[RECORDS PROVIDED]
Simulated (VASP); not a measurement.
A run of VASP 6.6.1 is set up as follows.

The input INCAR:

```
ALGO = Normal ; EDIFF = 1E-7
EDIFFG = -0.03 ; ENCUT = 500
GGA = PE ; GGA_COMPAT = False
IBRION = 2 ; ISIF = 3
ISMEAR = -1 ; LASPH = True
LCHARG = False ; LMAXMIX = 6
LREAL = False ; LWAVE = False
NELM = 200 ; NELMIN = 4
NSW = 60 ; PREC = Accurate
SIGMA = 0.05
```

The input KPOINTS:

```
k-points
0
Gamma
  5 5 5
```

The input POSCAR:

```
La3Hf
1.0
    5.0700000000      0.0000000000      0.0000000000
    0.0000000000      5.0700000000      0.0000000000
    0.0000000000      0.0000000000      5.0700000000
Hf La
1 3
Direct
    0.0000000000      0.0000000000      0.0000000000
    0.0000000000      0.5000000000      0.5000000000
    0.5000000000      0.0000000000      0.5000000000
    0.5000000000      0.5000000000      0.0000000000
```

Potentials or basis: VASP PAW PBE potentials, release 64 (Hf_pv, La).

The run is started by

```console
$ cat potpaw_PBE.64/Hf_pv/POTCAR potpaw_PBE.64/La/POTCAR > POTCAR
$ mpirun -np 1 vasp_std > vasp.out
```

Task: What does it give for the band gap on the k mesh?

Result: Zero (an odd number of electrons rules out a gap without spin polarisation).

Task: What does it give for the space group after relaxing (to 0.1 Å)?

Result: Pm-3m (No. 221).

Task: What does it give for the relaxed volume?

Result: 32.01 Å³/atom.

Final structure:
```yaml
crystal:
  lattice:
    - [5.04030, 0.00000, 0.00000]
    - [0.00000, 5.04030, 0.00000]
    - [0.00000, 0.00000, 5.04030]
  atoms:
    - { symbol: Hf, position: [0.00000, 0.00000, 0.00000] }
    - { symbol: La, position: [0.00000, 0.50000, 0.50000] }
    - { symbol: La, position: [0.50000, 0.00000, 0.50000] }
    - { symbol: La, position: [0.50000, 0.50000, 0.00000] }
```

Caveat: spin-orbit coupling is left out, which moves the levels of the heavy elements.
[/RECORDS PROVIDED]

WORK ITEM: Would you please reproduce the records above exactly, only from their first line through the line holding "Task: What does it give for the band", with both ends included?

ANSWER AREA:
Simulated (VASP); not a measurement.
A run of VASP 6.6.1 is set up as follows.

The input INCAR:

```
ALGO = Normal ; EDIFF = 1E-7
EDIFFG = -0.03 ; ENCUT = 500
GGA = PE ; GGA_COMPAT = False
IBRION = 2 ; ISIF = 3
ISMEAR = -1 ; LASPH = True
LCHARG = False ; LMAXMIX = 6
LREAL = False ; LWAVE = False
NELM = 200 ; NELMIN = 4
NSW = 60 ; PREC = Accurate
SIGMA = 0.05
```

The input KPOINTS:

```
k-points
0
Gamma
  5 5 5
```

The input POSCAR:

```
La3Hf
1.0
    5.0700000000      0.0000000000      0.0000000000
    0.0000000000      5.0700000000      0.0000000000
    0.0000000000      0.0000000000      5.0700000000
Hf La
1 3
Direct
    0.0000000000      0.0000000000      0.0000000000
    0.0000000000      0.5000000000      0.5000000000
    0.5000000000      0.0000000000      0.5000000000
    0.5000000000      0.5000000000      0.0000000000
```

Potentials or basis: VASP PAW PBE potentials, release 64 (Hf_pv, La).

The run is started by

```console
$ cat potpaw_PBE.64/Hf_pv/POTCAR potpaw_PBE.64/La/POTCAR > POTCAR
$ mpirun -np 1 vasp_std > vasp.out
```

Task: What does it give for the band gap on the k mesh?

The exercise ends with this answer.